## Task item
Only one stretch of the listing below is wanted: every line from the first to the line containing "System: EuAl2Ge2, space group P-3m1.", set down exactly.

## Record set
========
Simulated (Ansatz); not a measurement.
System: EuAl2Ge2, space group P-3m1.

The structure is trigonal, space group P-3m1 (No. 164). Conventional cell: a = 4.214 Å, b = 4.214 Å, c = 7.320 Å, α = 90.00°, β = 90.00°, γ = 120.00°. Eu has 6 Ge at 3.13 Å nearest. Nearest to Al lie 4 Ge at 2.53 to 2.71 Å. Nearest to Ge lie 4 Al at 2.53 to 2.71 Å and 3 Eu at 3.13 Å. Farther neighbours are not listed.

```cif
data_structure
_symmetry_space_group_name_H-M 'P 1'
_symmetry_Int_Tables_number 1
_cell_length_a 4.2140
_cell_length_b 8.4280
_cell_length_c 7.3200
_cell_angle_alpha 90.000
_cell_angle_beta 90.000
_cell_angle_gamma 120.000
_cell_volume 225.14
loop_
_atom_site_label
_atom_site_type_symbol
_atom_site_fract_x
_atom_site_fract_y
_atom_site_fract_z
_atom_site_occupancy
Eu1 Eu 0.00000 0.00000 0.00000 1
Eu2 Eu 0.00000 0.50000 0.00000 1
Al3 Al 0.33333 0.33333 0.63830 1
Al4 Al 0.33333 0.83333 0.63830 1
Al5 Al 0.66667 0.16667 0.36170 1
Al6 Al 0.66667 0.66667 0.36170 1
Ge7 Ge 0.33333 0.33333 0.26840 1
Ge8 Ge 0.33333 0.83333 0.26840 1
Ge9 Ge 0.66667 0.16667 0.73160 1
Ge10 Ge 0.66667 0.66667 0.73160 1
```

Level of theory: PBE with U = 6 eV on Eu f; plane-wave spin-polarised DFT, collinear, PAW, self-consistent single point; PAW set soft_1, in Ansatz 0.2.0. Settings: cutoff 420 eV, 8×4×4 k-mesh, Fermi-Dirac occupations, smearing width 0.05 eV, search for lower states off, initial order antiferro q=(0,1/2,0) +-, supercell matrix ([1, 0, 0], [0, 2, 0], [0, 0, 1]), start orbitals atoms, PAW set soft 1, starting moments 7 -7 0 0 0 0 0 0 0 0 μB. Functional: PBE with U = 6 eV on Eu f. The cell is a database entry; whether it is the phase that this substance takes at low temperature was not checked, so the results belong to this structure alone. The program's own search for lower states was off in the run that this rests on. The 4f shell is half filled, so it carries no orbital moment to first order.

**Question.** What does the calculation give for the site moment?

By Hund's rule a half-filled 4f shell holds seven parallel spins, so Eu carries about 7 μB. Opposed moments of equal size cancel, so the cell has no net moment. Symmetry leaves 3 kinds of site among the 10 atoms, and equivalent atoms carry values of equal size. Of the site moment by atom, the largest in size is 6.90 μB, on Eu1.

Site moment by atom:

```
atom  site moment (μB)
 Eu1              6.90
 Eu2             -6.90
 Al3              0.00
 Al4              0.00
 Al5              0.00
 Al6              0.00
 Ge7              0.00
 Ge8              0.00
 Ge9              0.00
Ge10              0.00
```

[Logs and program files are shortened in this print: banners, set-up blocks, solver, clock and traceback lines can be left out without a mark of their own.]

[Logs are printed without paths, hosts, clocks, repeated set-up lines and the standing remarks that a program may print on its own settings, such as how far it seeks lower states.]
========

## Response area
Simulated (Ansatz); not a measurement.
System: EuAl2Ge2, space group P-3m1.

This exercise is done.